= Beginning of Section =
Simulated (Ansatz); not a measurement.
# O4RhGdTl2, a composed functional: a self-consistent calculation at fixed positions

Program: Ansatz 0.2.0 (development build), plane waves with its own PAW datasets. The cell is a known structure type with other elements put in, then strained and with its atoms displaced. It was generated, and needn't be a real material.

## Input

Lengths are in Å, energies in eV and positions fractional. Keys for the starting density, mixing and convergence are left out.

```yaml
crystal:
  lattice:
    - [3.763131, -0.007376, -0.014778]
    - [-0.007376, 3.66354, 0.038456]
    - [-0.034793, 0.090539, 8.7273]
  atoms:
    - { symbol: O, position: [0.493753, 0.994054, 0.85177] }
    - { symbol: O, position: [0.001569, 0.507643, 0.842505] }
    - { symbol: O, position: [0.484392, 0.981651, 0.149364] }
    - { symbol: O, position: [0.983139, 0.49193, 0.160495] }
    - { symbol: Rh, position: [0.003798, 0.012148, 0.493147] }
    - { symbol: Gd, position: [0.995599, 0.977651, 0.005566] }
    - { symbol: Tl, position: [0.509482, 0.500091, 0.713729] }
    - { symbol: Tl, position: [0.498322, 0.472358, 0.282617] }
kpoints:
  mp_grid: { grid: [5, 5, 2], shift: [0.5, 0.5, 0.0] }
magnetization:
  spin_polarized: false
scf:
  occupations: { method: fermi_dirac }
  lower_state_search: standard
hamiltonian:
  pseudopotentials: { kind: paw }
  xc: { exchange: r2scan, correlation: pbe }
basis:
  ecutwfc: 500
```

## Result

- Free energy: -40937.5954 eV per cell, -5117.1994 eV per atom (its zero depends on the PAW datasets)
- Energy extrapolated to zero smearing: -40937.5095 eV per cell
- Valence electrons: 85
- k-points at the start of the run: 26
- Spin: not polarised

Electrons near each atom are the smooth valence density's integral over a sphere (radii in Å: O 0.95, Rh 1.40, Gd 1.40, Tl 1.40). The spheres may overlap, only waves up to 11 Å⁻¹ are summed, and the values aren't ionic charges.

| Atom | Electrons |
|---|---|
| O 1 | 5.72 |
= End of Section =

TASK ITEM:
Reproducing the whole listing above is not the task. Copy exactly only the lines from the one with "- Free energy: -40937.5954" to the one with "- Spin: not polarised", both kept.

EXERCISE ANSWER:
- Free energy: -40937.5954 eV per cell, -5117.1994 eV per atom (its zero depends on the PAW datasets)
- Energy extrapolated to zero smearing: -40937.5095 eV per cell
- Valence electrons: 85
- k-points at the start of the run: 26
- Spin: not polarised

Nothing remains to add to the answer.